** Opening DATA FOR REVIEW block **

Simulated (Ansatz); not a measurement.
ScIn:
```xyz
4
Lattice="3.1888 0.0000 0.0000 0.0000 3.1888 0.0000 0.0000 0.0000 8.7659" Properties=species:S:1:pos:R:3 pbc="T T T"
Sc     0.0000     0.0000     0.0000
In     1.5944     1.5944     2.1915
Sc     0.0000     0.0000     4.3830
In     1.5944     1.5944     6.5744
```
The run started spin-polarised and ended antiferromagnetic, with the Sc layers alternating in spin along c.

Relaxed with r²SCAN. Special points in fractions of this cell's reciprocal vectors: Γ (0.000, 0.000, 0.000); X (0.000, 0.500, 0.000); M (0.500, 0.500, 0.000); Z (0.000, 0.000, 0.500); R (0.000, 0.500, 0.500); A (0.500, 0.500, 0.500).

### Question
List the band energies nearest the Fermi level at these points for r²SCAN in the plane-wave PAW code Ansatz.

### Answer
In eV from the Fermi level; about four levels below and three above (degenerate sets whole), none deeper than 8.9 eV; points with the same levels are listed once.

** Closing DATA FOR REVIEW block **

→ **REQUIREMENT**: When you answer, set down the entries above precisely as they read.

→ **ANSWER SECTION**:
Simulated (Ansatz); not a measurement.
ScIn:
```xyz
4
Lattice="3.1888 0.0000 0.0000 0.0000 3.1888 0.0000 0.0000 0.0000 8.7659" Properties=species:S:1:pos:R:3 pbc="T T T"
Sc     0.0000     0.0000     0.0000
In     1.5944     1.5944     2.1915
Sc     0.0000     0.0000     4.3830
In     1.5944     1.5944     6.5744
```
The run started spin-polarised and ended antiferromagnetic, with the Sc layers alternating in spin along c.

Relaxed with r²SCAN. Special points in fractions of this cell's reciprocal vectors: Γ (0.000, 0.000, 0.000); X (0.000, 0.500, 0.000); M (0.500, 0.500, 0.000); Z (0.000, 0.000, 0.500); R (0.000, 0.500, 0.500); A (0.500, 0.500, 0.500).

### Question
List the band energies nearest the Fermi level at these points for r²SCAN in the plane-wave PAW code Ansatz.

### Answer
In eV from the Fermi level; about four levels below and three above (degenerate sets whole), none deeper than 8.9 eV; points with the same levels are listed once.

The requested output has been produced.